WORK REQUEST | Retype all of the entries exactly as they appear.

_ _ _

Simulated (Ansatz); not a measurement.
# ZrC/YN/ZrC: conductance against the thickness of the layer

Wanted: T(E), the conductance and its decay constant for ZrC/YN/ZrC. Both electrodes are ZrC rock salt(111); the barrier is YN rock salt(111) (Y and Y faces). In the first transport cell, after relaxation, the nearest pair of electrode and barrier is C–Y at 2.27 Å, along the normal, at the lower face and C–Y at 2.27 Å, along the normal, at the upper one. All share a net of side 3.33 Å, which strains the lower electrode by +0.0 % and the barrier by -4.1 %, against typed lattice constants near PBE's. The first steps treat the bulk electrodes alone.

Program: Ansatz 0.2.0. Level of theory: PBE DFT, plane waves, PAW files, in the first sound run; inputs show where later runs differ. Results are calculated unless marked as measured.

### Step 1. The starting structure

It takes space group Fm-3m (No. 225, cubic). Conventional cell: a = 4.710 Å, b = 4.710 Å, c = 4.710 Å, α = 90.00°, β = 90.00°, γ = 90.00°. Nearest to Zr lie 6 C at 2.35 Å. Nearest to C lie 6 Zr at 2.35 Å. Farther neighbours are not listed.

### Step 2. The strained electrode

_ _ _

YOUR SOLUTION |
Simulated (Ansatz); not a measurement.
# ZrC/YN/ZrC: conductance against the thickness of the layer

Wanted: T(E), the conductance and its decay constant for ZrC/YN/ZrC. Both electrodes are ZrC rock salt(111); the barrier is YN rock salt(111) (Y and Y faces). In the first transport cell, after relaxation, the nearest pair of electrode and barrier is C–Y at 2.27 Å, along the normal, at the lower face and C–Y at 2.27 Å, along the normal, at the upper one. All share a net of side 3.33 Å, which strains the lower electrode by +0.0 % and the barrier by -4.1 %, against typed lattice constants near PBE's. The first steps treat the bulk electrodes alone.

Program: Ansatz 0.2.0. Level of theory: PBE DFT, plane waves, PAW files, in the first sound run; inputs show where later runs differ. Results are calculated unless marked as measured.

### Step 1. The starting structure

It takes space group Fm-3m (No. 225, cubic). Conventional cell: a = 4.710 Å, b = 4.710 Å, c = 4.710 Å, α = 90.00°, β = 90.00°, γ = 90.00°. Nearest to Zr lie 6 C at 2.35 Å. Nearest to C lie 6 Zr at 2.35 Å. Farther neighbours are not listed.

### Step 2. The strained electrode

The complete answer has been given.